A verbatim copy of the listing is the expected output.

=== Begin Enclosure ===

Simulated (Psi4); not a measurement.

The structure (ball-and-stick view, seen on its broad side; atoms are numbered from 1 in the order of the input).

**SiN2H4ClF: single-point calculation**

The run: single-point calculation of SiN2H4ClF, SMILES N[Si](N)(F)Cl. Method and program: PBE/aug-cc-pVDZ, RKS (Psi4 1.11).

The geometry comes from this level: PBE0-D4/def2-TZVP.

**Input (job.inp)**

=== End Enclosure ===

TASK OUTPUT.
Simulated (Psi4); not a measurement.

The structure (ball-and-stick view, seen on its broad side; atoms are numbered from 1 in the order of the input).

**SiN2H4ClF: single-point calculation**

The run: single-point calculation of SiN2H4ClF, SMILES N[Si](N)(F)Cl. Method and program: PBE/aug-cc-pVDZ, RKS (Psi4 1.11).

The geometry comes from this level: PBE0-D4/def2-TZVP.

**Input (job.inp)**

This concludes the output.